EXERCISE =
Could you set down all of the data again, exactly as it stands?

DATA SUPPLIED =

== Segment start ==

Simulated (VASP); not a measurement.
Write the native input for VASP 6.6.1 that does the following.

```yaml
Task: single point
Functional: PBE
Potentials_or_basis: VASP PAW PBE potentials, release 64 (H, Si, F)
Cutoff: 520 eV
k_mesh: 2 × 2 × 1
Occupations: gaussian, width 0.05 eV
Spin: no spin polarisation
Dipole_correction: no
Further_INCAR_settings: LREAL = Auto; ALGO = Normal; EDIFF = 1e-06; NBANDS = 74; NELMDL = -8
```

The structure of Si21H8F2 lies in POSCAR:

== Segment end ==

EXERCISE RESULT =
Simulated (VASP); not a measurement.
Write the native input for VASP 6.6.1 that does the following.

```yaml
Task: single point
Functional: PBE
Potentials_or_basis: VASP PAW PBE potentials, release 64 (H, Si, F)
Cutoff: 520 eV
k_mesh: 2 × 2 × 1
Occupations: gaussian, width 0.05 eV
Spin: no spin polarisation
Dipole_correction: no
Further_INCAR_settings: LREAL = Auto; ALGO = Normal; EDIFF = 1e-06; NBANDS = 74; NELMDL = -8
```

The structure of Si21H8F2 lies in POSCAR:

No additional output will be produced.